Extracted information.
Segment Open

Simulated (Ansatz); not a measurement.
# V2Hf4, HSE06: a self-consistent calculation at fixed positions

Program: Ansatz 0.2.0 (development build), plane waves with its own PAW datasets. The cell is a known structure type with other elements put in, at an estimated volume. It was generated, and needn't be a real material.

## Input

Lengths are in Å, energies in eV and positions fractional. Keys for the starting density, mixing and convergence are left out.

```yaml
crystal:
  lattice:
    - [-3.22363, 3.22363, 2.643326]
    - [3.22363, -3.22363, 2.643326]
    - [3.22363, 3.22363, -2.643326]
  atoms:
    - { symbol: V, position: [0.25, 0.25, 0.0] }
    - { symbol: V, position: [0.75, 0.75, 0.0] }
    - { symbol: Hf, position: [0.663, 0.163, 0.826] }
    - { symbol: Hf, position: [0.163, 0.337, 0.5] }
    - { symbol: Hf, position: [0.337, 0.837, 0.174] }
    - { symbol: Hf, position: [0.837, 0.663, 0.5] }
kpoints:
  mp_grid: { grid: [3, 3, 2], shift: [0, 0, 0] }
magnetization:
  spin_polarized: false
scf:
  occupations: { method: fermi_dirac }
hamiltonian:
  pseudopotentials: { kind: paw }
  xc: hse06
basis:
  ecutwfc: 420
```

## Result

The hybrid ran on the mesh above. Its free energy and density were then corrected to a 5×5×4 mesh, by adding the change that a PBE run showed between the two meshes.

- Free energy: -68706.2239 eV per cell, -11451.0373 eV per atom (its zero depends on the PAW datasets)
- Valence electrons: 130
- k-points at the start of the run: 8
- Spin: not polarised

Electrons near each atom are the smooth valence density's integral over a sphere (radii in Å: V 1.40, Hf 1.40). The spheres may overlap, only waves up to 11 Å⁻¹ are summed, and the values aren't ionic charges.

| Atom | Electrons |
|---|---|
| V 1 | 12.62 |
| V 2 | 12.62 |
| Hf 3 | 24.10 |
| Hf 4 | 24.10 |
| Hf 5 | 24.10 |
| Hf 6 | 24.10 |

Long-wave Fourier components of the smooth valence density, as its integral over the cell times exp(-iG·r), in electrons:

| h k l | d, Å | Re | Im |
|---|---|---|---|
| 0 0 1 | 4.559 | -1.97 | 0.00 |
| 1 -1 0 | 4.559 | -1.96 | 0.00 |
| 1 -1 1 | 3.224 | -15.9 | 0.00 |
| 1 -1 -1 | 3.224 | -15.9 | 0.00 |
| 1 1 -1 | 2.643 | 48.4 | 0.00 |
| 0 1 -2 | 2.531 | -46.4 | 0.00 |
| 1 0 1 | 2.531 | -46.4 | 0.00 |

Segment Closed

Required action.
Only the lines from the beginning of the listing through the line containing "6 | 24.10 |" are wanted, each restated word for word.

Written solution.
Simulated (Ansatz); not a measurement.
# V2Hf4, HSE06: a self-consistent calculation at fixed positions

Program: Ansatz 0.2.0 (development build), plane waves with its own PAW datasets. The cell is a known structure type with other elements put in, at an estimated volume. It was generated, and needn't be a real material.

## Input

Lengths are in Å, energies in eV and positions fractional. Keys for the starting density, mixing and convergence are left out.

```yaml
crystal:
  lattice:
    - [-3.22363, 3.22363, 2.643326]
    - [3.22363, -3.22363, 2.643326]
    - [3.22363, 3.22363, -2.643326]
  atoms:
    - { symbol: V, position: [0.25, 0.25, 0.0] }
    - { symbol: V, position: [0.75, 0.75, 0.0] }
    - { symbol: Hf, position: [0.663, 0.163, 0.826] }
    - { symbol: Hf, position: [0.163, 0.337, 0.5] }
    - { symbol: Hf, position: [0.337, 0.837, 0.174] }
    - { symbol: Hf, position: [0.837, 0.663, 0.5] }
kpoints:
  mp_grid: { grid: [3, 3, 2], shift: [0, 0, 0] }
magnetization:
  spin_polarized: false
scf:
  occupations: { method: fermi_dirac }
hamiltonian:
  pseudopotentials: { kind: paw }
  xc: hse06
basis:
  ecutwfc: 420
```

## Result

The hybrid ran on the mesh above. Its free energy and density were then corrected to a 5×5×4 mesh, by adding the change that a PBE run showed between the two meshes.

- Free energy: -68706.2239 eV per cell, -11451.0373 eV per atom (its zero depends on the PAW datasets)
- Valence electrons: 130
- k-points at the start of the run: 8
- Spin: not polarised

Electrons near each atom are the smooth valence density's integral over a sphere (radii in Å: V 1.40, Hf 1.40). The spheres may overlap, only waves up to 11 Å⁻¹ are summed, and the values aren't ionic charges.

| Atom | Electrons |
|---|---|
| V 1 | 12.62 |
| V 2 | 12.62 |
| Hf 3 | 24.10 |
| Hf 4 | 24.10 |
| Hf 5 | 24.10 |
| Hf 6 | 24.10 |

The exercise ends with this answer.